* [Action item]:
Which lines of the entries below run from the one holding "## 1. The system as given" to the one holding "## 2. A single-point energy at PM3", inclusive? Set down exactly those lines and no others.

*** Block opens ***
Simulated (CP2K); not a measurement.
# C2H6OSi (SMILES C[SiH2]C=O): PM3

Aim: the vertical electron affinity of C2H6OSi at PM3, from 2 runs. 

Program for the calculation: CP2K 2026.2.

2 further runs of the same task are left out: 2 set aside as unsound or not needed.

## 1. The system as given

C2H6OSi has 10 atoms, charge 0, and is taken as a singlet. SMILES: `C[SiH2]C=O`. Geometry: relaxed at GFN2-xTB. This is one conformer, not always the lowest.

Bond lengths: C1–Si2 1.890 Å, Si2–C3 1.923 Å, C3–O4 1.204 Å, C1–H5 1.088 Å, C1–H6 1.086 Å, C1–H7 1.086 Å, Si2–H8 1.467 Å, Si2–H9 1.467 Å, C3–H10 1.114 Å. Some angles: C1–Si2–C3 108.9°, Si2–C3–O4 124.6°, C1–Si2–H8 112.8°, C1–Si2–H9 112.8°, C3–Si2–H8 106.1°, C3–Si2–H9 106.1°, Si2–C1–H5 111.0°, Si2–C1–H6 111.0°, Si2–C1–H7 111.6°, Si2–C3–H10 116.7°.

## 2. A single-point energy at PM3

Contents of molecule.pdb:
*** Block closes ***

* [Response box]:
## 1. The system as given

C2H6OSi has 10 atoms, charge 0, and is taken as a singlet. SMILES: `C[SiH2]C=O`. Geometry: relaxed at GFN2-xTB. This is one conformer, not always the lowest.

Bond lengths: C1–Si2 1.890 Å, Si2–C3 1.923 Å, C3–O4 1.204 Å, C1–H5 1.088 Å, C1–H6 1.086 Å, C1–H7 1.086 Å, Si2–H8 1.467 Å, Si2–H9 1.467 Å, C3–H10 1.114 Å. Some angles: C1–Si2–C3 108.9°, Si2–C3–O4 124.6°, C1–Si2–H8 112.8°, C1–Si2–H9 112.8°, C3–Si2–H8 106.1°, C3–Si2–H9 106.1°, Si2–C1–H5 111.0°, Si2–C1–H6 111.0°, Si2–C1–H7 111.6°, Si2–C3–H10 116.7°.

## 2. A single-point energy at PM3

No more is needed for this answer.